[ASSIGNED TASK] Look at the entries below and restate word for word the lines from the first through the one that has "Hardware: 1 thread".

━━━━━ EXTRACTED RECORDS
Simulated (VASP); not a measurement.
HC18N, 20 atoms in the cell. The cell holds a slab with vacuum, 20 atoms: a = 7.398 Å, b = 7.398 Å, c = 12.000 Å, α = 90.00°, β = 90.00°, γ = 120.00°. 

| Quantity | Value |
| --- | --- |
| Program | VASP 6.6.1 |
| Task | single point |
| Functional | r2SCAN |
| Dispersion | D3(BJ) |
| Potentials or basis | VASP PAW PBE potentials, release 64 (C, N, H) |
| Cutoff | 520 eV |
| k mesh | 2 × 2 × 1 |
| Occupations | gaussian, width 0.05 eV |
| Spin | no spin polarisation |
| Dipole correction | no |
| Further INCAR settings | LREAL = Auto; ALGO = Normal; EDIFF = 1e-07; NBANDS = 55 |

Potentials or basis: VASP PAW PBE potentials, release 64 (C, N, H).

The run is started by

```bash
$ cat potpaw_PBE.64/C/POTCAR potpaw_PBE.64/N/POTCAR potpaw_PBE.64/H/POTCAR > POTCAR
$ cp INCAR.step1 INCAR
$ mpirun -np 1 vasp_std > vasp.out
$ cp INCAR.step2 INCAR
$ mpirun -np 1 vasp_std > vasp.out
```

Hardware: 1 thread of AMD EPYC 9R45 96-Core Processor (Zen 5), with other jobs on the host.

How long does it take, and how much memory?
━━━━━━━━━━

[RESULT]
Simulated (VASP); not a measurement.
HC18N, 20 atoms in the cell. The cell holds a slab with vacuum, 20 atoms: a = 7.398 Å, b = 7.398 Å, c = 12.000 Å, α = 90.00°, β = 90.00°, γ = 120.00°. 

| Quantity | Value |
| --- | --- |
| Program | VASP 6.6.1 |
| Task | single point |
| Functional | r2SCAN |
| Dispersion | D3(BJ) |
| Potentials or basis | VASP PAW PBE potentials, release 64 (C, N, H) |
| Cutoff | 520 eV |
| k mesh | 2 × 2 × 1 |
| Occupations | gaussian, width 0.05 eV |
| Spin | no spin polarisation |
| Dipole correction | no |
| Further INCAR settings | LREAL = Auto; ALGO = Normal; EDIFF = 1e-07; NBANDS = 55 |

Potentials or basis: VASP PAW PBE potentials, release 64 (C, N, H).

The run is started by

```bash
$ cat potpaw_PBE.64/C/POTCAR potpaw_PBE.64/N/POTCAR potpaw_PBE.64/H/POTCAR > POTCAR
$ cp INCAR.step1 INCAR
$ mpirun -np 1 vasp_std > vasp.out
$ cp INCAR.step2 INCAR
$ mpirun -np 1 vasp_std > vasp.out
```

Hardware: 1 thread of AMD EPYC 9R45 96-Core Processor (Zen 5), with other jobs on the host.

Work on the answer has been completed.